===== SOURCE DATA

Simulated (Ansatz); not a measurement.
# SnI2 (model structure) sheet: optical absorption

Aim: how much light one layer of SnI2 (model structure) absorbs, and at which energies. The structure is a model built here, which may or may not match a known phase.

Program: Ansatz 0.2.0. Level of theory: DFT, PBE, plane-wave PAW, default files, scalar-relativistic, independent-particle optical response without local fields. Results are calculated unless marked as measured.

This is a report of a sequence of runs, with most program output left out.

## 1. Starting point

==========

• ACTIVITY
Using the data above, output each line exactly.

• TASK SOLUTION
Simulated (Ansatz); not a measurement.
# SnI2 (model structure) sheet: optical absorption

Aim: how much light one layer of SnI2 (model structure) absorbs, and at which energies. The structure is a model built here, which may or may not match a known phase.

Program: Ansatz 0.2.0. Level of theory: DFT, PBE, plane-wave PAW, default files, scalar-relativistic, independent-particle optical response without local fields. Results are calculated unless marked as measured.

This is a report of a sequence of runs, with most program output left out.

## 1. Starting point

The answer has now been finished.